DATASET CONTENT:
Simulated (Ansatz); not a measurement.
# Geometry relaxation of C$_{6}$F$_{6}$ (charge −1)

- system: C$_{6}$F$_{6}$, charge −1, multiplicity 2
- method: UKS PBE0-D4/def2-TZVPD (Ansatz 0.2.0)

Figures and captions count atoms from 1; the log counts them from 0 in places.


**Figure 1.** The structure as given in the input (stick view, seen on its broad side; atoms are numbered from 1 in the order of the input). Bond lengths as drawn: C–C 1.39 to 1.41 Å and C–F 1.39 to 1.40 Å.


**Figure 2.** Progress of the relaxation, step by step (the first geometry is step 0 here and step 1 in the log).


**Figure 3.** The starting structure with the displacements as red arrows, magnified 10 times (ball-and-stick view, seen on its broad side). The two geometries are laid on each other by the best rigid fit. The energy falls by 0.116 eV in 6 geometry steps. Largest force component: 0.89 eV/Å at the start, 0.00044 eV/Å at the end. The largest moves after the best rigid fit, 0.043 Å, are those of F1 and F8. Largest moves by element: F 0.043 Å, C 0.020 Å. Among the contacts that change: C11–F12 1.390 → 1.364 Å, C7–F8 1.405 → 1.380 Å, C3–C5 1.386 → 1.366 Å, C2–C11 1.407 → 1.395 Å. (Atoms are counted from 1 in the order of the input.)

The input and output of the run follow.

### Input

BRIEF: Reproduce verbatim the lines above, from the line with "# Geometry relaxation" through the line with "Figures and captions".

EXERCISE RESPONSE:
# Geometry relaxation of C$_{6}$F$_{6}$ (charge −1)

- system: C$_{6}$F$_{6}$, charge −1, multiplicity 2
- method: UKS PBE0-D4/def2-TZVPD (Ansatz 0.2.0)

Figures and captions count atoms from 1; the log counts them from 0 in places.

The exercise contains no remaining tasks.